+-------+

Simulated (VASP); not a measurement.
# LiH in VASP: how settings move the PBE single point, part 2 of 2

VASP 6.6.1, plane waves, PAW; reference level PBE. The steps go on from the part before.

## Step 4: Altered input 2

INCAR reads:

+-------+

## Work order
Retype the data shown above so that each line matches the original.

## Your solution
Simulated (VASP); not a measurement.
# LiH in VASP: how settings move the PBE single point, part 2 of 2

VASP 6.6.1, plane waves, PAW; reference level PBE. The steps go on from the part before.

## Step 4: Altered input 2

INCAR reads:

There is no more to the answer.